MATERIAL SUPPLIED =>
- - - - - - -

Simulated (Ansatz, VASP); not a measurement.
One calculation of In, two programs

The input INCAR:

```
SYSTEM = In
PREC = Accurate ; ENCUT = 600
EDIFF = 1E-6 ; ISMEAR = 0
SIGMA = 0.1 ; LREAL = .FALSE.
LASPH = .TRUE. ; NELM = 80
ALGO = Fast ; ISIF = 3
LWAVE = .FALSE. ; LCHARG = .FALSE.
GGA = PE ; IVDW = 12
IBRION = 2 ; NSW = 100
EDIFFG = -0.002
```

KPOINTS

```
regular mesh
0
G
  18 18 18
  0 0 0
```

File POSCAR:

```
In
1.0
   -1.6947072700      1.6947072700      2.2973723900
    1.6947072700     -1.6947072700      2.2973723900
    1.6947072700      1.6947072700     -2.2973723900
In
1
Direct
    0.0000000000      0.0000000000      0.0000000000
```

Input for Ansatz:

- - - - - - -

Write the data back out verbatim.

Simulated (Ansatz, VASP); not a measurement.
One calculation of In, two programs

The input INCAR:

```
SYSTEM = In
PREC = Accurate ; ENCUT = 600
EDIFF = 1E-6 ; ISMEAR = 0
SIGMA = 0.1 ; LREAL = .FALSE.
LASPH = .TRUE. ; NELM = 80
ALGO = Fast ; ISIF = 3
LWAVE = .FALSE. ; LCHARG = .FALSE.
GGA = PE ; IVDW = 12
IBRION = 2 ; NSW = 100
EDIFFG = -0.002
```

KPOINTS

```
regular mesh
0
G
  18 18 18
  0 0 0
```

File POSCAR:

```
In
1.0
   -1.6947072700      1.6947072700      2.2973723900
    1.6947072700     -1.6947072700      2.2973723900
    1.6947072700      1.6947072700     -2.2973723900
In
1
Direct
    0.0000000000      0.0000000000      0.0000000000
```

Input for Ansatz:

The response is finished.